» Assigned task
Would you reproduce every line of the material exactly?

» Supplied material
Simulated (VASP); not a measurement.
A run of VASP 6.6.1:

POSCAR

» Worked solution
Simulated (VASP); not a measurement.
A run of VASP 6.6.1:

POSCAR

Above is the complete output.